**Work task**:
Down to the final line, print the records again exactly.

++++
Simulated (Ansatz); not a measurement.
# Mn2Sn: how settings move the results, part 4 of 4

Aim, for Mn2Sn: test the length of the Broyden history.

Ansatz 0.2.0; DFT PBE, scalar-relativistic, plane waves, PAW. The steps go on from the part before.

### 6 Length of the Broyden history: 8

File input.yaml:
++++

**Exercise result**:
Simulated (Ansatz); not a measurement.
# Mn2Sn: how settings move the results, part 4 of 4

Aim, for Mn2Sn: test the length of the Broyden history.

Ansatz 0.2.0; DFT PBE, scalar-relativistic, plane waves, PAW. The steps go on from the part before.

### 6 Length of the Broyden history: 8

File input.yaml:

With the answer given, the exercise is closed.